Work item: Please write each record out again word for word.

Given entries:
┏━━

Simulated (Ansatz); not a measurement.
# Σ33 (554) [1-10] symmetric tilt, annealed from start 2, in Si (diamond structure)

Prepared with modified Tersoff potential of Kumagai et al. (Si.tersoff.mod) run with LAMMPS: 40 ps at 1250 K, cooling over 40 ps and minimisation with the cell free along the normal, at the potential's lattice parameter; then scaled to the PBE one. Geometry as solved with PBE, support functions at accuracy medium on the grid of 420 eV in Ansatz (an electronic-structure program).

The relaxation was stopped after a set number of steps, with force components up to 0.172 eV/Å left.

┗━━

Problem solution:
Simulated (Ansatz); not a measurement.
# Σ33 (554) [1-10] symmetric tilt, annealed from start 2, in Si (diamond structure)

Prepared with modified Tersoff potential of Kumagai et al. (Si.tersoff.mod) run with LAMMPS: 40 ps at 1250 K, cooling over 40 ps and minimisation with the cell free along the normal, at the potential's lattice parameter; then scaled to the PBE one. Geometry as solved with PBE, support functions at accuracy medium on the grid of 420 eV in Ansatz (an electronic-structure program).

The relaxation was stopped after a set number of steps, with force components up to 0.172 eV/Å left.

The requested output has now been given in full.